*Material supplied:*
════

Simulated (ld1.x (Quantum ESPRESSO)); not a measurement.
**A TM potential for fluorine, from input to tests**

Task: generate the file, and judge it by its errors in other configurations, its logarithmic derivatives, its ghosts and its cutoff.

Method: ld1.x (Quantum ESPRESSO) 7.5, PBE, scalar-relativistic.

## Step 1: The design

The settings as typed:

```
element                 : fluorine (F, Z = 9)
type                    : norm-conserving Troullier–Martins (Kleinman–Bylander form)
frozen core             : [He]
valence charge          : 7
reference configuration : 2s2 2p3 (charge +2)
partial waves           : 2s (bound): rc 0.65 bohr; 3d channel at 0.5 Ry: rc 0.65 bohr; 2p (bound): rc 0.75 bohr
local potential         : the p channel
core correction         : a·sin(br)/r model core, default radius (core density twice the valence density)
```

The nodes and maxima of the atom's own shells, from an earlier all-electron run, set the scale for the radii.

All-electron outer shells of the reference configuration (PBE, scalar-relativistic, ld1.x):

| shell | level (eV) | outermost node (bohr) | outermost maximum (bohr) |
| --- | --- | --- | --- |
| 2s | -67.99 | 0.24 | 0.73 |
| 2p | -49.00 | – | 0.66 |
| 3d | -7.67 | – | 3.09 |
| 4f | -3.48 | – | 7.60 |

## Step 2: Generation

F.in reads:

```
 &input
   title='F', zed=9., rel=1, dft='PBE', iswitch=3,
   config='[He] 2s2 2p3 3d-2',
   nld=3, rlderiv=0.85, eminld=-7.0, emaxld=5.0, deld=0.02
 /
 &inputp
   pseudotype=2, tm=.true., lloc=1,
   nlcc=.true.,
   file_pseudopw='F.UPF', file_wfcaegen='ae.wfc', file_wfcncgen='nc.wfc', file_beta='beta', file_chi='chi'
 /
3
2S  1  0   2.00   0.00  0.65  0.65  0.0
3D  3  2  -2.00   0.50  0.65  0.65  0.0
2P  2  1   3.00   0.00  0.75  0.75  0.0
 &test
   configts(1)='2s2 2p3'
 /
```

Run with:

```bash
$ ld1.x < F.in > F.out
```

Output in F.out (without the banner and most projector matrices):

════

*Activity:*
Within the listing above, extract exactly the lines from the line with "## Step 1: The design" to the line with "-49.00 | – | 0.66 |", the two named lines included, and no others.

*Written reply:*
## Step 1: The design

The settings as typed:

```
element                 : fluorine (F, Z = 9)
type                    : norm-conserving Troullier–Martins (Kleinman–Bylander form)
frozen core             : [He]
valence charge          : 7
reference configuration : 2s2 2p3 (charge +2)
partial waves           : 2s (bound): rc 0.65 bohr; 3d channel at 0.5 Ry: rc 0.65 bohr; 2p (bound): rc 0.75 bohr
local potential         : the p channel
core correction         : a·sin(br)/r model core, default radius (core density twice the valence density)
```

The nodes and maxima of the atom's own shells, from an earlier all-electron run, set the scale for the radii.

All-electron outer shells of the reference configuration (PBE, scalar-relativistic, ld1.x):

| shell | level (eV) | outermost node (bohr) | outermost maximum (bohr) |
| --- | --- | --- | --- |
| 2s | -67.99 | 0.24 | 0.73 |
| 2p | -49.00 | – | 0.66 |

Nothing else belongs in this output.